Given records.
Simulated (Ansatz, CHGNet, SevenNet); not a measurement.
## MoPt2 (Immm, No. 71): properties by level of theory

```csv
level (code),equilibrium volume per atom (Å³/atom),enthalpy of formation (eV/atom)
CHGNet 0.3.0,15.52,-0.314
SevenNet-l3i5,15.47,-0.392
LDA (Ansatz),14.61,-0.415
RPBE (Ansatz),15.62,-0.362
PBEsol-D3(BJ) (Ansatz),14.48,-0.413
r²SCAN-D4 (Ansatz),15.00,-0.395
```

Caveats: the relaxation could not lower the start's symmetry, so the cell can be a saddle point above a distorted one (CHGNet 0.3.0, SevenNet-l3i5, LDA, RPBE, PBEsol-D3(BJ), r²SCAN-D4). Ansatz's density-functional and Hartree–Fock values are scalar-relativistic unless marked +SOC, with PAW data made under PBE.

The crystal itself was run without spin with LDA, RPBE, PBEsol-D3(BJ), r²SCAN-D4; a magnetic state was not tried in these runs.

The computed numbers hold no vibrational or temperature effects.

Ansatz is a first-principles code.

Work order. Using the material above, transcribe exactly the lines from the line with "## MoPt2 (Immm, No." to the line with "The computed numbers"; both count, and nothing else goes in.

Response.
## MoPt2 (Immm, No. 71): properties by level of theory

```csv
level (code),equilibrium volume per atom (Å³/atom),enthalpy of formation (eV/atom)
CHGNet 0.3.0,15.52,-0.314
SevenNet-l3i5,15.47,-0.392
LDA (Ansatz),14.61,-0.415
RPBE (Ansatz),15.62,-0.362
PBEsol-D3(BJ) (Ansatz),14.48,-0.413
r²SCAN-D4 (Ansatz),15.00,-0.395
```

Caveats: the relaxation could not lower the start's symmetry, so the cell can be a saddle point above a distorted one (CHGNet 0.3.0, SevenNet-l3i5, LDA, RPBE, PBEsol-D3(BJ), r²SCAN-D4). Ansatz's density-functional and Hartree–Fock values are scalar-relativistic unless marked +SOC, with PAW data made under PBE.

The crystal itself was run without spin with LDA, RPBE, PBEsol-D3(BJ), r²SCAN-D4; a magnetic state was not tried in these runs.

The computed numbers hold no vibrational or temperature effects.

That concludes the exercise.